* WORK REQUEST
Could you transcribe the material below exactly, without leaving out a single line?

* EXTRACTED ENTRIES
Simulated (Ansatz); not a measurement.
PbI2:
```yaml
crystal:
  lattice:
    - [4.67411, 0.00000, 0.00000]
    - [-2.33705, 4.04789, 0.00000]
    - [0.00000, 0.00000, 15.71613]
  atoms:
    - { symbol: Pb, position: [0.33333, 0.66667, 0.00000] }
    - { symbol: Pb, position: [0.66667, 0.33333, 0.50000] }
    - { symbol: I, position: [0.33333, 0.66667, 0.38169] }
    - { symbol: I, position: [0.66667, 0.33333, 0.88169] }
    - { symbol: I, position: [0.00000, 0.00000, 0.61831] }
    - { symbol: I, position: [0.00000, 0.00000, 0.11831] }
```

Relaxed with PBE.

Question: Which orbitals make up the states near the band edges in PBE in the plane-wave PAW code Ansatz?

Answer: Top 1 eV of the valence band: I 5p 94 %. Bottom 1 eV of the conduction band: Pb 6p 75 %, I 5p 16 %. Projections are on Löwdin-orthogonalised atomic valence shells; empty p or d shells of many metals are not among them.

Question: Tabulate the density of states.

* REPLY
Simulated (Ansatz); not a measurement.
PbI2:
```yaml
crystal:
  lattice:
    - [4.67411, 0.00000, 0.00000]
    - [-2.33705, 4.04789, 0.00000]
    - [0.00000, 0.00000, 15.71613]
  atoms:
    - { symbol: Pb, position: [0.33333, 0.66667, 0.00000] }
    - { symbol: Pb, position: [0.66667, 0.33333, 0.50000] }
    - { symbol: I, position: [0.33333, 0.66667, 0.38169] }
    - { symbol: I, position: [0.66667, 0.33333, 0.88169] }
    - { symbol: I, position: [0.00000, 0.00000, 0.61831] }
    - { symbol: I, position: [0.00000, 0.00000, 0.11831] }
```

Relaxed with PBE.

Question: Which orbitals make up the states near the band edges in PBE in the plane-wave PAW code Ansatz?

Answer: Top 1 eV of the valence band: I 5p 94 %. Bottom 1 eV of the conduction band: Pb 6p 75 %, I 5p 16 %. Projections are on Löwdin-orthogonalised atomic valence shells; empty p or d shells of many metals are not among them.

Question: Tabulate the density of states.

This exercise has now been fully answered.